> REQUIRED ACTION
Set all the entries down once more, with nothing altered.

-------- DATASET EXCERPTS

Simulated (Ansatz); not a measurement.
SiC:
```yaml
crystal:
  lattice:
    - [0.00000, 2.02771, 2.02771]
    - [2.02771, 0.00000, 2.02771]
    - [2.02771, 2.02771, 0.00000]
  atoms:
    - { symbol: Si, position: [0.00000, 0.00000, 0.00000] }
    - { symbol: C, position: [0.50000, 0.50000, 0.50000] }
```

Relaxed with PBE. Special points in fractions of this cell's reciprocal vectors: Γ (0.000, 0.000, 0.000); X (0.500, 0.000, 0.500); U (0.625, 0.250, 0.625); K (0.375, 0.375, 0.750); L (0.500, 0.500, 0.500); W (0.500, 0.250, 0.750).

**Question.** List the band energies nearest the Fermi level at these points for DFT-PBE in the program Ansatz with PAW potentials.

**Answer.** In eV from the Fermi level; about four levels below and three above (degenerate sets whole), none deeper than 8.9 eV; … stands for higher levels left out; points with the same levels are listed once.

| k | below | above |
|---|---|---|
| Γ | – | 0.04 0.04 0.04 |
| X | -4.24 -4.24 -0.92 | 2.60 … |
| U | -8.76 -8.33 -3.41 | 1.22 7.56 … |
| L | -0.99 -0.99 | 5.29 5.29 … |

----------------

> EXERCISE OUTPUT
Simulated (Ansatz); not a measurement.
SiC:
```yaml
crystal:
  lattice:
    - [0.00000, 2.02771, 2.02771]
    - [2.02771, 0.00000, 2.02771]
    - [2.02771, 2.02771, 0.00000]
  atoms:
    - { symbol: Si, position: [0.00000, 0.00000, 0.00000] }
    - { symbol: C, position: [0.50000, 0.50000, 0.50000] }
```

Relaxed with PBE. Special points in fractions of this cell's reciprocal vectors: Γ (0.000, 0.000, 0.000); X (0.500, 0.000, 0.500); U (0.625, 0.250, 0.625); K (0.375, 0.375, 0.750); L (0.500, 0.500, 0.500); W (0.500, 0.250, 0.750).

**Question.** List the band energies nearest the Fermi level at these points for DFT-PBE in the program Ansatz with PAW potentials.

**Answer.** In eV from the Fermi level; about four levels below and three above (degenerate sets whole), none deeper than 8.9 eV; … stands for higher levels left out; points with the same levels are listed once.

| k | below | above |
|---|---|---|
| Γ | – | 0.04 0.04 0.04 |
| X | -4.24 -4.24 -0.92 | 2.60 … |
| U | -8.76 -8.33 -3.41 | 1.22 7.56 … |
| L | -0.99 -0.99 | 5.29 5.29 … |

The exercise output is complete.